Every entry, from the first to the last, should be written out exactly.

++++++++

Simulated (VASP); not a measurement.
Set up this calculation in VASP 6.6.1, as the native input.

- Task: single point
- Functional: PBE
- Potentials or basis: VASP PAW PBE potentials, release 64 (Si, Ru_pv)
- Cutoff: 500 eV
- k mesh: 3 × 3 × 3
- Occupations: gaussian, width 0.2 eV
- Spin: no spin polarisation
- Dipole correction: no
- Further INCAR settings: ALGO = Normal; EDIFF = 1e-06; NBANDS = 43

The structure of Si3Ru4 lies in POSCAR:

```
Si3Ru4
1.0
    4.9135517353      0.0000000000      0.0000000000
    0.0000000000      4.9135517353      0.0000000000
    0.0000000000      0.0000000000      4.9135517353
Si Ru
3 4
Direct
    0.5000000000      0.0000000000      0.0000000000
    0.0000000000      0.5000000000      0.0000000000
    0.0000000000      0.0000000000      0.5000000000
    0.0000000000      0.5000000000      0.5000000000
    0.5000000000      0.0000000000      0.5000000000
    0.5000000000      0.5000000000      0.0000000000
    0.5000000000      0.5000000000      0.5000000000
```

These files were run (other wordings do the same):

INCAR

++++++++

§ Worked solution
Simulated (VASP); not a measurement.
Set up this calculation in VASP 6.6.1, as the native input.

- Task: single point
- Functional: PBE
- Potentials or basis: VASP PAW PBE potentials, release 64 (Si, Ru_pv)
- Cutoff: 500 eV
- k mesh: 3 × 3 × 3
- Occupations: gaussian, width 0.2 eV
- Spin: no spin polarisation
- Dipole correction: no
- Further INCAR settings: ALGO = Normal; EDIFF = 1e-06; NBANDS = 43

The structure of Si3Ru4 lies in POSCAR:

```
Si3Ru4
1.0
    4.9135517353      0.0000000000      0.0000000000
    0.0000000000      4.9135517353      0.0000000000
    0.0000000000      0.0000000000      4.9135517353
Si Ru
3 4
Direct
    0.5000000000      0.0000000000      0.0000000000
    0.0000000000      0.5000000000      0.0000000000
    0.0000000000      0.0000000000      0.5000000000
    0.0000000000      0.5000000000      0.5000000000
    0.5000000000      0.0000000000      0.5000000000
    0.5000000000      0.5000000000      0.0000000000
    0.5000000000      0.5000000000      0.5000000000
```

These files were run (other wordings do the same):

INCAR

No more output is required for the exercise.